Study material:
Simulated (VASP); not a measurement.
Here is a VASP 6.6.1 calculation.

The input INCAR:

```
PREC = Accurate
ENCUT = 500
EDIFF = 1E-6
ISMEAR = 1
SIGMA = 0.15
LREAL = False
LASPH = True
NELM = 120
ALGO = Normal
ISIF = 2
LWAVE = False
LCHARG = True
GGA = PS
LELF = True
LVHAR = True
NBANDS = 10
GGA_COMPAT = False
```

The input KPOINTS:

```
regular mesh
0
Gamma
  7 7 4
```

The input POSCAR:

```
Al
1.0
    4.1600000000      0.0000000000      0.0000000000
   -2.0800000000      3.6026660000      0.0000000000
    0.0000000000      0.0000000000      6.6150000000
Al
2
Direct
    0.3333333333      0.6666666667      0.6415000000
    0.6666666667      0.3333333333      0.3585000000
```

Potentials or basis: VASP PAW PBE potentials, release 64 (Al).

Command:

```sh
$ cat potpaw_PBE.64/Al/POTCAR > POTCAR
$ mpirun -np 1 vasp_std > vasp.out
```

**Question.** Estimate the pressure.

Work order:
The data must be printed verbatim, line by line.

Written answer:
Simulated (VASP); not a measurement.
Here is a VASP 6.6.1 calculation.

The input INCAR:

```
PREC = Accurate
ENCUT = 500
EDIFF = 1E-6
ISMEAR = 1
SIGMA = 0.15
LREAL = False
LASPH = True
NELM = 120
ALGO = Normal
ISIF = 2
LWAVE = False
LCHARG = True
GGA = PS
LELF = True
LVHAR = True
NBANDS = 10
GGA_COMPAT = False
```

The input KPOINTS:

```
regular mesh
0
Gamma
  7 7 4
```

The input POSCAR:

```
Al
1.0
    4.1600000000      0.0000000000      0.0000000000
   -2.0800000000      3.6026660000      0.0000000000
    0.0000000000      0.0000000000      6.6150000000
Al
2
Direct
    0.3333333333      0.6666666667      0.6415000000
    0.6666666667      0.3333333333      0.3585000000
```

Potentials or basis: VASP PAW PBE potentials, release 64 (Al).

Command:

```sh
$ cat potpaw_PBE.64/Al/POTCAR > POTCAR
$ mpirun -np 1 vasp_std > vasp.out
```

**Question.** Estimate the pressure.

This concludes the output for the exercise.